**WORK TASK:** The entries below should be written out again exactly as they stand.

**** SUPPLIED ENTRIES

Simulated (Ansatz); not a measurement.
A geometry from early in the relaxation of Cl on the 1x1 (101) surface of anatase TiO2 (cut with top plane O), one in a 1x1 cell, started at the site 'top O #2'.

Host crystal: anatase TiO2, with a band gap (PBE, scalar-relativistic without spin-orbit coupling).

********

**YOUR SOLUTION:**
Simulated (Ansatz); not a measurement.
A geometry from early in the relaxation of Cl on the 1x1 (101) surface of anatase TiO2 (cut with top plane O), one in a 1x1 cell, started at the site 'top O #2'.

Host crystal: anatase TiO2, with a band gap (PBE, scalar-relativistic without spin-orbit coupling).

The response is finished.